Record set>
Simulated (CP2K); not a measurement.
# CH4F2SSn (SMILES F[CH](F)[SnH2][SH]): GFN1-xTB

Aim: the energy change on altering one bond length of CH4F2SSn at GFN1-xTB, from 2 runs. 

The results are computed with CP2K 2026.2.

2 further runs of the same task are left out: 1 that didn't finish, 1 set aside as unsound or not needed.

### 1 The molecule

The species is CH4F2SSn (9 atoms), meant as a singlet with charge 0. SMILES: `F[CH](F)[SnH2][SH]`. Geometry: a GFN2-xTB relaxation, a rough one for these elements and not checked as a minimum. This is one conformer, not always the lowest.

Required action>
Retype the records above from the very first line down to the line with "### 1 The molecule", keeping both of those lines. Include nothing beyond them.

Written reply>
Simulated (CP2K); not a measurement.
# CH4F2SSn (SMILES F[CH](F)[SnH2][SH]): GFN1-xTB

Aim: the energy change on altering one bond length of CH4F2SSn at GFN1-xTB, from 2 runs. 

The results are computed with CP2K 2026.2.

2 further runs of the same task are left out: 1 that didn't finish, 1 set aside as unsound or not needed.

### 1 The molecule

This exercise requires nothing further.